[Work task]:
Print out the data below. Do not alter a single line.

[Information supplied]:
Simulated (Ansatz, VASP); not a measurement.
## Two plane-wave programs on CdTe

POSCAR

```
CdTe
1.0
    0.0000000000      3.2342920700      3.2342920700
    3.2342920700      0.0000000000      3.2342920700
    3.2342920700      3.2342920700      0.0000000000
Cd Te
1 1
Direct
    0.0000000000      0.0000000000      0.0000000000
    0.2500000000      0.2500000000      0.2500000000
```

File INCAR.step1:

[Reply]:
Simulated (Ansatz, VASP); not a measurement.
## Two plane-wave programs on CdTe

POSCAR

```
CdTe
1.0
    0.0000000000      3.2342920700      3.2342920700
    3.2342920700      0.0000000000      3.2342920700
    3.2342920700      3.2342920700      0.0000000000
Cd Te
1 1
Direct
    0.0000000000      0.0000000000      0.0000000000
    0.2500000000      0.2500000000      0.2500000000
```

File INCAR.step1:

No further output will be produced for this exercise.